ACTION ITEM = Reproduce the opening lines of the records exactly, please, stopping after the line that contains "# Na2Br11Y2Cs4, a".

(SUPPLIED RECORDS begins)

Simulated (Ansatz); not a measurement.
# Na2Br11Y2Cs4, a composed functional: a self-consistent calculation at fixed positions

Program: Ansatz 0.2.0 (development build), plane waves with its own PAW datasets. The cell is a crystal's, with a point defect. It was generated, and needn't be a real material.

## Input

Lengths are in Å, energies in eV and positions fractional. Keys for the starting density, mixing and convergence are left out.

(SUPPLIED RECORDS ends)

EXERCISE ANSWER =
Simulated (Ansatz); not a measurement.
# Na2Br11Y2Cs4, a composed functional: a self-consistent calculation at fixed positions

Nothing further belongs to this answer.